DATA TO EXAMINE:
┄┄┄┄┄┄┄┄┄┄┄┄┄┄┄┄┄┄┄┄
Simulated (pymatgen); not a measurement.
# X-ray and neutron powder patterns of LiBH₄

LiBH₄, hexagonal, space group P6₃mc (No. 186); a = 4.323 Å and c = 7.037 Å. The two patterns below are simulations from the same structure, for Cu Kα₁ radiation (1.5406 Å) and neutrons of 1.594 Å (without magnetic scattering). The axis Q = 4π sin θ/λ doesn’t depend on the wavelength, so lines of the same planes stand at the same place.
┄┄┄┄┄┄┄┄┄┄┄┄┄┄┄┄┄┄┄┄

WORK INSTRUCTION: Restate the entries above word for word, beginning with their first line and ending with the line holding "# X-ray and neutron powder patterns of LiBH₄"; omit everything else.

ANSWER AREA:
Simulated (pymatgen); not a measurement.
# X-ray and neutron powder patterns of LiBH₄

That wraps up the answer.